### Activity
Reproduce the top of the data verbatim, through and including the line that contains "How far can".

### Extracted information
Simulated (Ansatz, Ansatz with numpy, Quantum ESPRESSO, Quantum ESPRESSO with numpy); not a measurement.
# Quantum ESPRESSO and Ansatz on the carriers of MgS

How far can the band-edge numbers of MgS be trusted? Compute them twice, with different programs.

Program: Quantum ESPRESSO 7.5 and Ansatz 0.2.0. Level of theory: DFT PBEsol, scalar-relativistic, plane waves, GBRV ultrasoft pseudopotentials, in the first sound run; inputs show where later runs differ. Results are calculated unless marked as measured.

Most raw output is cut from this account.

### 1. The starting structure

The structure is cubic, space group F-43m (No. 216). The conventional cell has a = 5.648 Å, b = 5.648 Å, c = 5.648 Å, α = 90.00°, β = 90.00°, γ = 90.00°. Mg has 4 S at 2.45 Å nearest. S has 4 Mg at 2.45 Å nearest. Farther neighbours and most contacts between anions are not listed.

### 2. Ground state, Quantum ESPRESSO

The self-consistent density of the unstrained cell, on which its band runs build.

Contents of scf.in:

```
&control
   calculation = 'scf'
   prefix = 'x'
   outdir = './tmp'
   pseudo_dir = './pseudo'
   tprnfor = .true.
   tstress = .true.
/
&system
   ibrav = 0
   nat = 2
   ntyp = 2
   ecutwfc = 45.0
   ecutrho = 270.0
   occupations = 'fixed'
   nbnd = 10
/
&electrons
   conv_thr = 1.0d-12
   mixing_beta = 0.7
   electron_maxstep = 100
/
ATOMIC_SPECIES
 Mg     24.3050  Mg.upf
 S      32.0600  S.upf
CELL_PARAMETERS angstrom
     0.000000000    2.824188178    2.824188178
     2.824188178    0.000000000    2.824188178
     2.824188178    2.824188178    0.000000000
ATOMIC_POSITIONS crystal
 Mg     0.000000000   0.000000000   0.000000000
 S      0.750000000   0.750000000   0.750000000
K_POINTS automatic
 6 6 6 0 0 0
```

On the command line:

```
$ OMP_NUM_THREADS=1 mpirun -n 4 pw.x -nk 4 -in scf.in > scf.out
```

### Exercise response
Simulated (Ansatz, Ansatz with numpy, Quantum ESPRESSO, Quantum ESPRESSO with numpy); not a measurement.
# Quantum ESPRESSO and Ansatz on the carriers of MgS

How far can the band-edge numbers of MgS be trusted? Compute them twice, with different programs.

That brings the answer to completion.